Work task:
The lines wanted run from the first one below through the one with "spin multiplicity 2.". Return them exactly.

Excerpted data:
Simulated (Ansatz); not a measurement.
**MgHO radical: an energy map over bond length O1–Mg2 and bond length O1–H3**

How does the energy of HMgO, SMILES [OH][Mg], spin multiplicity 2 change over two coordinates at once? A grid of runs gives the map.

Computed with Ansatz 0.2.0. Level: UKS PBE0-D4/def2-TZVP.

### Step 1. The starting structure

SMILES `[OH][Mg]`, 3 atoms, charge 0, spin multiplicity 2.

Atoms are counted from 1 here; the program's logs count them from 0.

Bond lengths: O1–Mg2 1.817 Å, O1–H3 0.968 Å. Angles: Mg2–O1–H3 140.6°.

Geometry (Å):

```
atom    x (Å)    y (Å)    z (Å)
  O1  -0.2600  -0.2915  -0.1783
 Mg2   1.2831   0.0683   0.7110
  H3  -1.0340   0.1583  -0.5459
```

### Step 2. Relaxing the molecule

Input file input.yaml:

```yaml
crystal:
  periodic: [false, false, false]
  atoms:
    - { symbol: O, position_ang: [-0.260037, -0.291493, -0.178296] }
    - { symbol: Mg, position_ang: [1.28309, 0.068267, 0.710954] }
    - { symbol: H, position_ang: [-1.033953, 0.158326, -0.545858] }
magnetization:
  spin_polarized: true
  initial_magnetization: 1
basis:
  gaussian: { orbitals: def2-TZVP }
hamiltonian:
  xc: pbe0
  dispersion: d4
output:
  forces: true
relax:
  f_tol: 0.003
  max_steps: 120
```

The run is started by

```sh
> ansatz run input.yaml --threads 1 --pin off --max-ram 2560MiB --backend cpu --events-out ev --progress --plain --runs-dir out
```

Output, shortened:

Written solution:
Simulated (Ansatz); not a measurement.
**MgHO radical: an energy map over bond length O1–Mg2 and bond length O1–H3**

How does the energy of HMgO, SMILES [OH][Mg], spin multiplicity 2 change over two coordinates at once? A grid of runs gives the map.

Computed with Ansatz 0.2.0. Level: UKS PBE0-D4/def2-TZVP.

### Step 1. The starting structure

SMILES `[OH][Mg]`, 3 atoms, charge 0, spin multiplicity 2.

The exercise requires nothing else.